-- -- --

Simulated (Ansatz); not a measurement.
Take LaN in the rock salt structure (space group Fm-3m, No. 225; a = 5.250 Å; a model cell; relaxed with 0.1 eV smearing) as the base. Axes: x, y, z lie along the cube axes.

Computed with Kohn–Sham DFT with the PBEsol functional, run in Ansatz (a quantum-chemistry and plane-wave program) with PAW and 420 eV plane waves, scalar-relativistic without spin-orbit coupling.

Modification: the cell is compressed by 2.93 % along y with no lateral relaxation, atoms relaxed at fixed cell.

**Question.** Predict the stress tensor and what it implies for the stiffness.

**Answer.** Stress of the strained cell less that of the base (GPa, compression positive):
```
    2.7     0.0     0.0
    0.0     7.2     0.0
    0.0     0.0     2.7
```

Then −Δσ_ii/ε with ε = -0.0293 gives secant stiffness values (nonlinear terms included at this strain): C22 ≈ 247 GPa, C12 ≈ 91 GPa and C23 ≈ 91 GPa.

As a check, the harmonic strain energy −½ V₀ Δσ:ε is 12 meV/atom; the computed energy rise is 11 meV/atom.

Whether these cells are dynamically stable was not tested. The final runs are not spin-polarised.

-- -- --

• [Exercise]: Reproduce exactly the lines above from the line with "Then −Δσ_ii/ε with" to the line with "As a check, the", including both, and add nothing.

• [Expected answer]:
Then −Δσ_ii/ε with ε = -0.0293 gives secant stiffness values (nonlinear terms included at this strain): C22 ≈ 247 GPa, C12 ≈ 91 GPa and C23 ≈ 91 GPa.

As a check, the harmonic strain energy −½ V₀ Δσ:ε is 12 meV/atom; the computed energy rise is 11 meV/atom.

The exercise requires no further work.